Data extract ::
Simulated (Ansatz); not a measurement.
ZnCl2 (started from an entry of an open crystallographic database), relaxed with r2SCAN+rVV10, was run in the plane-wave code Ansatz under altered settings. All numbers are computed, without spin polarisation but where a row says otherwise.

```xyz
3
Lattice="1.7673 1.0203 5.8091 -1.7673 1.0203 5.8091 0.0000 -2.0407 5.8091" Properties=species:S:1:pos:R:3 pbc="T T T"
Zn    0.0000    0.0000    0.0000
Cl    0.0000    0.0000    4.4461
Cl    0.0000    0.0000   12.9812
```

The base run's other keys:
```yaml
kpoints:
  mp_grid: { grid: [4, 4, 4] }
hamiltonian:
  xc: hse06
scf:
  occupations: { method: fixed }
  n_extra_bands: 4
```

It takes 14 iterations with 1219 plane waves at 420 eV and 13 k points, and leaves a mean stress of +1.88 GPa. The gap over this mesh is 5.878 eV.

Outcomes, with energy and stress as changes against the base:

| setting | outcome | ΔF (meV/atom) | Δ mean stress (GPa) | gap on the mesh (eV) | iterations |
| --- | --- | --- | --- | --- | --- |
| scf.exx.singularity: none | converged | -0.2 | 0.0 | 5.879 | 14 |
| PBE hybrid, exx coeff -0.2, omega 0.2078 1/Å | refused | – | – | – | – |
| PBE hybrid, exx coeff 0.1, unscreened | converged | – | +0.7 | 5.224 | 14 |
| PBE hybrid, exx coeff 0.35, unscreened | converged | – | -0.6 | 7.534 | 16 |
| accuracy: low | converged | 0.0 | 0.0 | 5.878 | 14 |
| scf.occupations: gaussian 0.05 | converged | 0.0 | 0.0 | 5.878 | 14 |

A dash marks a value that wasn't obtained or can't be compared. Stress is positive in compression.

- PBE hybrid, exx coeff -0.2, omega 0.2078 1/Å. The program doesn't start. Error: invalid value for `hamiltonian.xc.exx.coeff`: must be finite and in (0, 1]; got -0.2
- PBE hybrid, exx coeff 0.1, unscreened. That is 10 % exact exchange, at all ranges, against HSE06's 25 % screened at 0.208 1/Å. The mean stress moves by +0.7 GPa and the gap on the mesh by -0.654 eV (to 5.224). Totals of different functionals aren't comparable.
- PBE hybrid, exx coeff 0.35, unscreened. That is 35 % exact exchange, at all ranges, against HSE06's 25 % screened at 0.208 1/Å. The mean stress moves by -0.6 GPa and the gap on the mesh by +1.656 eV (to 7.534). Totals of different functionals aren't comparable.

Task item ::
What you give back must match the material exactly, beginning with its first line and ending with the line holding "- PBE hybrid, exx coeff -0.2, omega".

Solution ::
Simulated (Ansatz); not a measurement.
ZnCl2 (started from an entry of an open crystallographic database), relaxed with r2SCAN+rVV10, was run in the plane-wave code Ansatz under altered settings. All numbers are computed, without spin polarisation but where a row says otherwise.

```xyz
3
Lattice="1.7673 1.0203 5.8091 -1.7673 1.0203 5.8091 0.0000 -2.0407 5.8091" Properties=species:S:1:pos:R:3 pbc="T T T"
Zn    0.0000    0.0000    0.0000
Cl    0.0000    0.0000    4.4461
Cl    0.0000    0.0000   12.9812
```

The base run's other keys:
```yaml
kpoints:
  mp_grid: { grid: [4, 4, 4] }
hamiltonian:
  xc: hse06
scf:
  occupations: { method: fixed }
  n_extra_bands: 4
```

It takes 14 iterations with 1219 plane waves at 420 eV and 13 k points, and leaves a mean stress of +1.88 GPa. The gap over this mesh is 5.878 eV.

Outcomes, with energy and stress as changes against the base:

| setting | outcome | ΔF (meV/atom) | Δ mean stress (GPa) | gap on the mesh (eV) | iterations |
| --- | --- | --- | --- | --- | --- |
| scf.exx.singularity: none | converged | -0.2 | 0.0 | 5.879 | 14 |
| PBE hybrid, exx coeff -0.2, omega 0.2078 1/Å | refused | – | – | – | – |
| PBE hybrid, exx coeff 0.1, unscreened | converged | – | +0.7 | 5.224 | 14 |
| PBE hybrid, exx coeff 0.35, unscreened | converged | – | -0.6 | 7.534 | 16 |
| accuracy: low | converged | 0.0 | 0.0 | 5.878 | 14 |
| scf.occupations: gaussian 0.05 | converged | 0.0 | 0.0 | 5.878 | 14 |

A dash marks a value that wasn't obtained or can't be compared. Stress is positive in compression.

- PBE hybrid, exx coeff -0.2, omega 0.2078 1/Å. The program doesn't start. Error: invalid value for `hamiltonian.xc.exx.coeff`: must be finite and in (0, 1]; got -0.2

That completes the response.